ASSIGNED TASK:
Restate the records in full, so that each line matches the original exactly.

ENTRIES SUPPLIED:
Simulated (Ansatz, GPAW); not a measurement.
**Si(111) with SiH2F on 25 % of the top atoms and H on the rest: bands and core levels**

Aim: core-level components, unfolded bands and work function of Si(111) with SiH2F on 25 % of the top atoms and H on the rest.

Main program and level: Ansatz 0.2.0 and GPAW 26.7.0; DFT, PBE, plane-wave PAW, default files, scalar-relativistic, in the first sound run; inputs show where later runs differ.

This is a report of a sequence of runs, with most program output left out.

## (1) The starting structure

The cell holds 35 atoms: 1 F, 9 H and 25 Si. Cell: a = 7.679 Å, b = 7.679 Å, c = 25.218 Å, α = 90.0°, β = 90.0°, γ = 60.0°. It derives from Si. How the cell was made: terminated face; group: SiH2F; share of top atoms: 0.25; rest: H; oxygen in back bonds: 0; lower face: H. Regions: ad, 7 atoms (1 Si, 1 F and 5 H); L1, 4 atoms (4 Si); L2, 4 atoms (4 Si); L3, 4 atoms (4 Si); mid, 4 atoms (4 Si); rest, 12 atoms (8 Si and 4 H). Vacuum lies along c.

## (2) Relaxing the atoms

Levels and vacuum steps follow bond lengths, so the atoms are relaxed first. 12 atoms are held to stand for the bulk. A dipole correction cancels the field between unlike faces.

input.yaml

ANSWER AREA:
Simulated (Ansatz, GPAW); not a measurement.
**Si(111) with SiH2F on 25 % of the top atoms and H on the rest: bands and core levels**

Aim: core-level components, unfolded bands and work function of Si(111) with SiH2F on 25 % of the top atoms and H on the rest.

Main program and level: Ansatz 0.2.0 and GPAW 26.7.0; DFT, PBE, plane-wave PAW, default files, scalar-relativistic, in the first sound run; inputs show where later runs differ.

This is a report of a sequence of runs, with most program output left out.

## (1) The starting structure

The cell holds 35 atoms: 1 F, 9 H and 25 Si. Cell: a = 7.679 Å, b = 7.679 Å, c = 25.218 Å, α = 90.0°, β = 90.0°, γ = 60.0°. It derives from Si. How the cell was made: terminated face; group: SiH2F; share of top atoms: 0.25; rest: H; oxygen in back bonds: 0; lower face: H. Regions: ad, 7 atoms (1 Si, 1 F and 5 H); L1, 4 atoms (4 Si); L2, 4 atoms (4 Si); L3, 4 atoms (4 Si); mid, 4 atoms (4 Si); rest, 12 atoms (8 Si and 4 H). Vacuum lies along c.

## (2) Relaxing the atoms

Levels and vacuum steps follow bond lengths, so the atoms are relaxed first. 12 atoms are held to stand for the bulk. A dipole correction cancels the field between unlike faces.

input.yaml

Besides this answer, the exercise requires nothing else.